[DATASET EXCERPTS]:
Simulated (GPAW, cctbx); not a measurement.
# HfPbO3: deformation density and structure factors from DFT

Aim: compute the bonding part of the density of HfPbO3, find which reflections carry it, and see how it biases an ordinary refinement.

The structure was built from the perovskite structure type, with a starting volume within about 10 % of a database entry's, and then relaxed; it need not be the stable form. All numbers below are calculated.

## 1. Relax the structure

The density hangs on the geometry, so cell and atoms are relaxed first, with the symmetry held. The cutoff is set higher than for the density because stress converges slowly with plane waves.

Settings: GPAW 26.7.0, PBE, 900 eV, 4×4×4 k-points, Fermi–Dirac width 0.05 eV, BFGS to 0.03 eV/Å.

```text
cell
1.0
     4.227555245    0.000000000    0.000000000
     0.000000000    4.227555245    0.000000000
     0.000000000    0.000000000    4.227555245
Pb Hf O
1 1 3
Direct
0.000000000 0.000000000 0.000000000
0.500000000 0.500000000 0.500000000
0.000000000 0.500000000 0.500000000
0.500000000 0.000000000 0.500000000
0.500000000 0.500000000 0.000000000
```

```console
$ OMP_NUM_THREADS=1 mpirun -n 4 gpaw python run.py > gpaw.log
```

[EXERCISE]: The whole of the material above needs to be copied exactly.

[RESULT]:
Simulated (GPAW, cctbx); not a measurement.
# HfPbO3: deformation density and structure factors from DFT

Aim: compute the bonding part of the density of HfPbO3, find which reflections carry it, and see how it biases an ordinary refinement.

The structure was built from the perovskite structure type, with a starting volume within about 10 % of a database entry's, and then relaxed; it need not be the stable form. All numbers below are calculated.

## 1. Relax the structure

The density hangs on the geometry, so cell and atoms are relaxed first, with the symmetry held. The cutoff is set higher than for the density because stress converges slowly with plane waves.

Settings: GPAW 26.7.0, PBE, 900 eV, 4×4×4 k-points, Fermi–Dirac width 0.05 eV, BFGS to 0.03 eV/Å.

```text
cell
1.0
     4.227555245    0.000000000    0.000000000
     0.000000000    4.227555245    0.000000000
     0.000000000    0.000000000    4.227555245
Pb Hf O
1 1 3
Direct
0.000000000 0.000000000 0.000000000
0.500000000 0.500000000 0.500000000
0.000000000 0.500000000 0.500000000
0.500000000 0.000000000 0.500000000
0.500000000 0.500000000 0.000000000
```

```console
$ OMP_NUM_THREADS=1 mpirun -n 4 gpaw python run.py > gpaw.log
```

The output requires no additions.